■ Data section ■
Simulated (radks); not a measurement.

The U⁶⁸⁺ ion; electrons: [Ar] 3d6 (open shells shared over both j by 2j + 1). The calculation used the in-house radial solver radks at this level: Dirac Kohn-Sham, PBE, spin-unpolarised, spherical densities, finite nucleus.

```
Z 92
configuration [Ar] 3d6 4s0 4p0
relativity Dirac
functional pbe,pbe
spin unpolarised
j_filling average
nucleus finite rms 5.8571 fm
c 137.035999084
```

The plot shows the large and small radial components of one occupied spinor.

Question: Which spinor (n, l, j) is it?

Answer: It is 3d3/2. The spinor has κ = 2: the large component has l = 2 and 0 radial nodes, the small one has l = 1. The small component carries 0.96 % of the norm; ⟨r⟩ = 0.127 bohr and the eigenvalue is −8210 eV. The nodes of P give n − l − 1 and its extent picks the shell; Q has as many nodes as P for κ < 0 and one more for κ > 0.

■ Work task ■
Nothing in the records may be altered; restate them word for word.

■ Problem solution ■
Simulated (radks); not a measurement.

The U⁶⁸⁺ ion; electrons: [Ar] 3d6 (open shells shared over both j by 2j + 1). The calculation used the in-house radial solver radks at this level: Dirac Kohn-Sham, PBE, spin-unpolarised, spherical densities, finite nucleus.

```
Z 92
configuration [Ar] 3d6 4s0 4p0
relativity Dirac
functional pbe,pbe
spin unpolarised
j_filling average
nucleus finite rms 5.8571 fm
c 137.035999084
```

The plot shows the large and small radial components of one occupied spinor.

Question: Which spinor (n, l, j) is it?

Answer: It is 3d3/2. The spinor has κ = 2: the large component has l = 2 and 0 radial nodes, the small one has l = 1. The small component carries 0.96 % of the norm; ⟨r⟩ = 0.127 bohr and the eigenvalue is −8210 eV. The nodes of P give n − l − 1 and its extent picks the shell; Q has as many nodes as P for κ < 0 and one more for κ > 0.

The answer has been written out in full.